> _Work request_:
The response has to be every entry, printed word for word.

Start of Block

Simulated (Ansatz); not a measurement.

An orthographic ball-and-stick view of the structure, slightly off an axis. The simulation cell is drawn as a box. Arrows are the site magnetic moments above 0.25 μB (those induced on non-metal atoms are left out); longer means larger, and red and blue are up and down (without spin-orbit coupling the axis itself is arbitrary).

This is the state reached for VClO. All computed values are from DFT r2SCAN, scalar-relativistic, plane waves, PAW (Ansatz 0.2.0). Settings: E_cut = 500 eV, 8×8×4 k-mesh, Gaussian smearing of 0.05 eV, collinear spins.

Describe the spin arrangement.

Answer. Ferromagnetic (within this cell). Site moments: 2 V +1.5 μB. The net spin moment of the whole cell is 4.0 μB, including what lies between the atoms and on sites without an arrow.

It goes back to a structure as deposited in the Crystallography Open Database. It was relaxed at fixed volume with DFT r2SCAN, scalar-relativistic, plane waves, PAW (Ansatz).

End of Block

> _Problem solution_:
Simulated (Ansatz); not a measurement.

An orthographic ball-and-stick view of the structure, slightly off an axis. The simulation cell is drawn as a box. Arrows are the site magnetic moments above 0.25 μB (those induced on non-metal atoms are left out); longer means larger, and red and blue are up and down (without spin-orbit coupling the axis itself is arbitrary).

This is the state reached for VClO. All computed values are from DFT r2SCAN, scalar-relativistic, plane waves, PAW (Ansatz 0.2.0). Settings: E_cut = 500 eV, 8×8×4 k-mesh, Gaussian smearing of 0.05 eV, collinear spins.

Describe the spin arrangement.

Answer. Ferromagnetic (within this cell). Site moments: 2 V +1.5 μB. The net spin moment of the whole cell is 4.0 μB, including what lies between the atoms and on sites without an arrow.

It goes back to a structure as deposited in the Crystallography Open Database. It was relaxed at fixed volume with DFT r2SCAN, scalar-relativistic, plane waves, PAW (Ansatz).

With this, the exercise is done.